• _Given records_
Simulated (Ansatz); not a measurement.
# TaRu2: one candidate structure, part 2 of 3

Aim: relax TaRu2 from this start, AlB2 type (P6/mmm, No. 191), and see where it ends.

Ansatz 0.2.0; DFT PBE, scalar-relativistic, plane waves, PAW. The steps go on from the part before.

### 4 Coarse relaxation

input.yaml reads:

• _Assigned task_
Each line of the data must be written out exactly as it appears.

• _Problem solution_
Simulated (Ansatz); not a measurement.
# TaRu2: one candidate structure, part 2 of 3

Aim: relax TaRu2 from this start, AlB2 type (P6/mmm, No. 191), and see where it ends.

Ansatz 0.2.0; DFT PBE, scalar-relativistic, plane waves, PAW. The steps go on from the part before.

### 4 Coarse relaxation

input.yaml reads:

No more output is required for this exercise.